**Activity**
From the listing below, copy only the lines running from the line that contains "# Si/ZrSe2/Ca: a" to the line that contains "Aim: where the", both included.

**Data under study**
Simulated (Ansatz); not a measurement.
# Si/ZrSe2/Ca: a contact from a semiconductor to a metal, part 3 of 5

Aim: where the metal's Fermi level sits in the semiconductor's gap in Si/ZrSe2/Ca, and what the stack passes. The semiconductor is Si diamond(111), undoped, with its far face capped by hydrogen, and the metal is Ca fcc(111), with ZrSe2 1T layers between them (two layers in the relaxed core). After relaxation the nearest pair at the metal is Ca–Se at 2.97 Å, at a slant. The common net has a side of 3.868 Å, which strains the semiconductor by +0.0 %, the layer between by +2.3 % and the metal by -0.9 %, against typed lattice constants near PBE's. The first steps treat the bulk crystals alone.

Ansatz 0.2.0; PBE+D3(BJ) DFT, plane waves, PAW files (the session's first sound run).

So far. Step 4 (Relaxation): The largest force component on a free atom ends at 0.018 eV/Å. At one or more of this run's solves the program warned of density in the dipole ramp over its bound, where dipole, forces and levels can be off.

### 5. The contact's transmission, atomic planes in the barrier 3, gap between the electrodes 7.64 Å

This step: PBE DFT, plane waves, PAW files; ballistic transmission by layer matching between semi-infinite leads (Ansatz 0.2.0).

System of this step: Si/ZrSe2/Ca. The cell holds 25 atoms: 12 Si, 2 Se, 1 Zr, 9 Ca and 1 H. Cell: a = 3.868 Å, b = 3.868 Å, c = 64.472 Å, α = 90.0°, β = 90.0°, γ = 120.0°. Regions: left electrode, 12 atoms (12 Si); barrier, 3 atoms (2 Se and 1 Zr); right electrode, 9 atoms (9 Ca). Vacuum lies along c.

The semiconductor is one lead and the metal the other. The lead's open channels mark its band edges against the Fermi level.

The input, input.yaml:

**Response**
# Si/ZrSe2/Ca: a contact from a semiconductor to a metal, part 3 of 5

Aim: where the metal's Fermi level sits in the semiconductor's gap in Si/ZrSe2/Ca, and what the stack passes. The semiconductor is Si diamond(111), undoped, with its far face capped by hydrogen, and the metal is Ca fcc(111), with ZrSe2 1T layers between them (two layers in the relaxed core). After relaxation the nearest pair at the metal is Ca–Se at 2.97 Å, at a slant. The common net has a side of 3.868 Å, which strains the semiconductor by +0.0 %, the layer between by +2.3 % and the metal by -0.9 %, against typed lattice constants near PBE's. The first steps treat the bulk crystals alone.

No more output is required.